*** Opening Data section ***

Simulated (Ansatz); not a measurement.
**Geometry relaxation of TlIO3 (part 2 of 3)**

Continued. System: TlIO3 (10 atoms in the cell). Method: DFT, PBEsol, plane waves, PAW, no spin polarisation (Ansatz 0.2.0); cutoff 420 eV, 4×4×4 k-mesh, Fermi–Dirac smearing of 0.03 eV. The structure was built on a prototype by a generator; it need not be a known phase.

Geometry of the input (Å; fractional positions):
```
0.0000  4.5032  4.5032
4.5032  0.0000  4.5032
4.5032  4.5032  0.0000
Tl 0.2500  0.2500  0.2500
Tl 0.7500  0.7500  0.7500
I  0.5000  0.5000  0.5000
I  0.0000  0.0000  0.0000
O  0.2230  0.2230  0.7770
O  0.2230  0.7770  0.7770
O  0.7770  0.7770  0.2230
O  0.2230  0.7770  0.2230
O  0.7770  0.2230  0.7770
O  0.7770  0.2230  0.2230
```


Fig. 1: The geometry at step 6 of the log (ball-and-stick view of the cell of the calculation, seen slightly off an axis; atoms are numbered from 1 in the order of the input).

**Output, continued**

*** Closing Data section ***

Requirement >> The first line of the data, the line with "(part 2 of 3)**", and all lines in between are to be copied exactly. Leave out everything else.

Your response >>
Simulated (Ansatz); not a measurement.
**Geometry relaxation of TlIO3 (part 2 of 3)**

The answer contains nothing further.